Work order. Take the records below and retype them line by line, from the first line through the one containing "- k-points at the start of the run: 14"; stop there.

Dataset extract.
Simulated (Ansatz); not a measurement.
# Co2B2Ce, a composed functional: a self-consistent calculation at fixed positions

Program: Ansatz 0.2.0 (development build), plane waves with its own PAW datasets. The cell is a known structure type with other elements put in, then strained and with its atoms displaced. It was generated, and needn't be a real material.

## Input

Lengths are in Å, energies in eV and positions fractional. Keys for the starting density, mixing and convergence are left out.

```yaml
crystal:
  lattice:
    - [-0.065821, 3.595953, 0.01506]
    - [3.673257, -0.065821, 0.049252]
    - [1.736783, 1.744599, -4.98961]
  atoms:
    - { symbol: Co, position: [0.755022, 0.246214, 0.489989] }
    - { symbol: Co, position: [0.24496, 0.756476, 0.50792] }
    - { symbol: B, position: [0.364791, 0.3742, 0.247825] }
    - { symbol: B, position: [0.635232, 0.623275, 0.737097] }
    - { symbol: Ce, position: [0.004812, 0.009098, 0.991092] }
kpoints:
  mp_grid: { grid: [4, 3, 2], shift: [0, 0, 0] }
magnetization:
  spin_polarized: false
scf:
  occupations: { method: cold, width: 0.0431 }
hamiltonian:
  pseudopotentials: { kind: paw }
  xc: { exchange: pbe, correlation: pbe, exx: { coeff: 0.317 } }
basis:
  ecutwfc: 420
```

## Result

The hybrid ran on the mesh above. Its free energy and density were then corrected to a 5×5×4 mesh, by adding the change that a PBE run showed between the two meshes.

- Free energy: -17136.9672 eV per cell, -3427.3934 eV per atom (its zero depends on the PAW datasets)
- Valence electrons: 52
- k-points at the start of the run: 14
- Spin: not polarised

Expected answer.
Simulated (Ansatz); not a measurement.
# Co2B2Ce, a composed functional: a self-consistent calculation at fixed positions

Program: Ansatz 0.2.0 (development build), plane waves with its own PAW datasets. The cell is a known structure type with other elements put in, then strained and with its atoms displaced. It was generated, and needn't be a real material.

## Input

Lengths are in Å, energies in eV and positions fractional. Keys for the starting density, mixing and convergence are left out.

```yaml
crystal:
  lattice:
    - [-0.065821, 3.595953, 0.01506]
    - [3.673257, -0.065821, 0.049252]
    - [1.736783, 1.744599, -4.98961]
  atoms:
    - { symbol: Co, position: [0.755022, 0.246214, 0.489989] }
    - { symbol: Co, position: [0.24496, 0.756476, 0.50792] }
    - { symbol: B, position: [0.364791, 0.3742, 0.247825] }
    - { symbol: B, position: [0.635232, 0.623275, 0.737097] }
    - { symbol: Ce, position: [0.004812, 0.009098, 0.991092] }
kpoints:
  mp_grid: { grid: [4, 3, 2], shift: [0, 0, 0] }
magnetization:
  spin_polarized: false
scf:
  occupations: { method: cold, width: 0.0431 }
hamiltonian:
  pseudopotentials: { kind: paw }
  xc: { exchange: pbe, correlation: pbe, exx: { coeff: 0.317 } }
basis:
  ecutwfc: 420
```

## Result

The hybrid ran on the mesh above. Its free energy and density were then corrected to a 5×5×4 mesh, by adding the change that a PBE run showed between the two meshes.

- Free energy: -17136.9672 eV per cell, -3427.3934 eV per atom (its zero depends on the PAW datasets)
- Valence electrons: 52
- k-points at the start of the run: 14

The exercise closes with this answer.